» Assignment: From the first line of the data below, copy each line up to the one containing "The 9 runs differ", and include that line too.

******************************

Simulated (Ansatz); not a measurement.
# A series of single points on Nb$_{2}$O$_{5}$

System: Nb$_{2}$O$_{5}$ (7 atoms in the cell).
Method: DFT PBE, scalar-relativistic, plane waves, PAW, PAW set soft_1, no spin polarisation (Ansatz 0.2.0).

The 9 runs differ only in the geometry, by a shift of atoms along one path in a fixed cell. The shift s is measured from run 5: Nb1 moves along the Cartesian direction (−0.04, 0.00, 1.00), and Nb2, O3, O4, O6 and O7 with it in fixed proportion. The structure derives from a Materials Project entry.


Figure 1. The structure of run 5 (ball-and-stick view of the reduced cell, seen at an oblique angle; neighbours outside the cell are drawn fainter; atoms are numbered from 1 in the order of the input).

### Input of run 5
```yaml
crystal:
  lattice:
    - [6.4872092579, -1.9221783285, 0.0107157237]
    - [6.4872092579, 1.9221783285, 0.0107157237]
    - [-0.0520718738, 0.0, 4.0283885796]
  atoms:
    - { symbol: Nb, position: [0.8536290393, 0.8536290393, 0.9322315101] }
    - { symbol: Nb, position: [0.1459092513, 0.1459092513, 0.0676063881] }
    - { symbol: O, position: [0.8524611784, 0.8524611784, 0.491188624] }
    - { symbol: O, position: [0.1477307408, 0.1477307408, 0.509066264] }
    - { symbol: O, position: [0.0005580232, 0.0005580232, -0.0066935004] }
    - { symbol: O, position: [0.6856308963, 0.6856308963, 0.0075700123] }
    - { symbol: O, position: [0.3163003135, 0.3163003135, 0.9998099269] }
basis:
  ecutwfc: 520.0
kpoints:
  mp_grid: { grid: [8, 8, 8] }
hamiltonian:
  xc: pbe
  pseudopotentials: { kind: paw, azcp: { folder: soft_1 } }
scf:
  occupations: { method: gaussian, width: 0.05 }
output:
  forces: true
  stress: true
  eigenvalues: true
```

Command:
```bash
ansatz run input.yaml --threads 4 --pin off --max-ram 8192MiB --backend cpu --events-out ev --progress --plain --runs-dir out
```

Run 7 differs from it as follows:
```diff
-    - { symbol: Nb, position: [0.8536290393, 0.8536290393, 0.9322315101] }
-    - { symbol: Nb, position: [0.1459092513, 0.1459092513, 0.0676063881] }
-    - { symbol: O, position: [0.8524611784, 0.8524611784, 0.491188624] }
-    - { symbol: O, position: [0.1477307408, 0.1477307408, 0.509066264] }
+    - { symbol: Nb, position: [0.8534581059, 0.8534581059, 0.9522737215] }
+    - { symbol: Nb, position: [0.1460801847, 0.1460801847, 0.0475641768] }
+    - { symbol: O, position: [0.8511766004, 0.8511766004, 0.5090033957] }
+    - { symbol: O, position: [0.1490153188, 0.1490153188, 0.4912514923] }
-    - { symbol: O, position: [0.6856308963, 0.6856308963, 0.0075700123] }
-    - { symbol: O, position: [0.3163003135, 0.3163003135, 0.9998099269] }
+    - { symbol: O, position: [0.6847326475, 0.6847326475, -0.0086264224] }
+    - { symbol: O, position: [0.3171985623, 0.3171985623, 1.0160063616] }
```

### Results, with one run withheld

******************************

» Response area:
Simulated (Ansatz); not a measurement.
# A series of single points on Nb$_{2}$O$_{5}$

System: Nb$_{2}$O$_{5}$ (7 atoms in the cell).
Method: DFT PBE, scalar-relativistic, plane waves, PAW, PAW set soft_1, no spin polarisation (Ansatz 0.2.0).

The 9 runs differ only in the geometry, by a shift of atoms along one path in a fixed cell. The shift s is measured from run 5: Nb1 moves along the Cartesian direction (−0.04, 0.00, 1.00), and Nb2, O3, O4, O6 and O7 with it in fixed proportion. The structure derives from a Materials Project entry.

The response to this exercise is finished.